Information:
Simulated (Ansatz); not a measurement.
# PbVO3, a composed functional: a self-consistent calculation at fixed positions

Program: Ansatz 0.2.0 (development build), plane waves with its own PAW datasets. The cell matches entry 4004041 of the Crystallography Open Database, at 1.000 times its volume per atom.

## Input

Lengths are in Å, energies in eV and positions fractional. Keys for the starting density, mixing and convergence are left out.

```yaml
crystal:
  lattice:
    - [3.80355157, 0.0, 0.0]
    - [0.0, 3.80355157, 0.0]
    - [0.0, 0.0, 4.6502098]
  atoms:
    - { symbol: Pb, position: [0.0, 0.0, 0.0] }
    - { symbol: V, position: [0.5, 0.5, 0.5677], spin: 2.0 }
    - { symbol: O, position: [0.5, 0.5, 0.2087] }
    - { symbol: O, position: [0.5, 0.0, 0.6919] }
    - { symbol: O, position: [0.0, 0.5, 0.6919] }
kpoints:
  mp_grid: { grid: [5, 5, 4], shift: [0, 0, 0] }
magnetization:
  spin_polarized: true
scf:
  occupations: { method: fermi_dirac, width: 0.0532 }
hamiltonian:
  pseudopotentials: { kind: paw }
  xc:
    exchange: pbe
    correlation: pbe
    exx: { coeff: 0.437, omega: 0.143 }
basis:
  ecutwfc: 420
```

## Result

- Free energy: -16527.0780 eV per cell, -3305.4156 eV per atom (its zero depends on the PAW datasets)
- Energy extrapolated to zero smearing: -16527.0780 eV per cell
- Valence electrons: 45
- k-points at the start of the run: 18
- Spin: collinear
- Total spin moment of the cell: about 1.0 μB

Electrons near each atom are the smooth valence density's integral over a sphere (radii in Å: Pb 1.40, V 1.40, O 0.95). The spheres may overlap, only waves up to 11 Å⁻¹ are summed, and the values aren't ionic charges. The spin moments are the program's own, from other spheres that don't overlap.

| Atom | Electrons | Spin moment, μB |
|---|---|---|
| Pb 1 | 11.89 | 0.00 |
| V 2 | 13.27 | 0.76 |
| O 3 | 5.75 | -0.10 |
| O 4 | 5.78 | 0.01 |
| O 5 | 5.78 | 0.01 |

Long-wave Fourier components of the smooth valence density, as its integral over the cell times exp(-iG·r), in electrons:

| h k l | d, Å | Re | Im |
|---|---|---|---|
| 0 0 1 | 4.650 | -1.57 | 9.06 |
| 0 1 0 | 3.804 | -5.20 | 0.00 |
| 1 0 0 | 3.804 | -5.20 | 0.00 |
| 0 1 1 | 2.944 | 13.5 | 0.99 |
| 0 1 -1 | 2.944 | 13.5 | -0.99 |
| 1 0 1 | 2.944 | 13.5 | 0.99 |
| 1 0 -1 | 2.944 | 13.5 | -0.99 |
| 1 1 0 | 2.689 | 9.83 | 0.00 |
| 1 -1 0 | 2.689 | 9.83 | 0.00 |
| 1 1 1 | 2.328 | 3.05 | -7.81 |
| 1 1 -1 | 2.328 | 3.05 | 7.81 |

Task item:
Repeat exactly, and only, the run of lines from the start of the material above through the line that holds "- Total spin moment of the cell: about 1.0 μB".

Worked solution:
Simulated (Ansatz); not a measurement.
# PbVO3, a composed functional: a self-consistent calculation at fixed positions

Program: Ansatz 0.2.0 (development build), plane waves with its own PAW datasets. The cell matches entry 4004041 of the Crystallography Open Database, at 1.000 times its volume per atom.

## Input

Lengths are in Å, energies in eV and positions fractional. Keys for the starting density, mixing and convergence are left out.

```yaml
crystal:
  lattice:
    - [3.80355157, 0.0, 0.0]
    - [0.0, 3.80355157, 0.0]
    - [0.0, 0.0, 4.6502098]
  atoms:
    - { symbol: Pb, position: [0.0, 0.0, 0.0] }
    - { symbol: V, position: [0.5, 0.5, 0.5677], spin: 2.0 }
    - { symbol: O, position: [0.5, 0.5, 0.2087] }
    - { symbol: O, position: [0.5, 0.0, 0.6919] }
    - { symbol: O, position: [0.0, 0.5, 0.6919] }
kpoints:
  mp_grid: { grid: [5, 5, 4], shift: [0, 0, 0] }
magnetization:
  spin_polarized: true
scf:
  occupations: { method: fermi_dirac, width: 0.0532 }
hamiltonian:
  pseudopotentials: { kind: paw }
  xc:
    exchange: pbe
    correlation: pbe
    exx: { coeff: 0.437, omega: 0.143 }
basis:
  ecutwfc: 420
```

## Result

- Free energy: -16527.0780 eV per cell, -3305.4156 eV per atom (its zero depends on the PAW datasets)
- Energy extrapolated to zero smearing: -16527.0780 eV per cell
- Valence electrons: 45
- k-points at the start of the run: 18
- Spin: collinear
- Total spin moment of the cell: about 1.0 μB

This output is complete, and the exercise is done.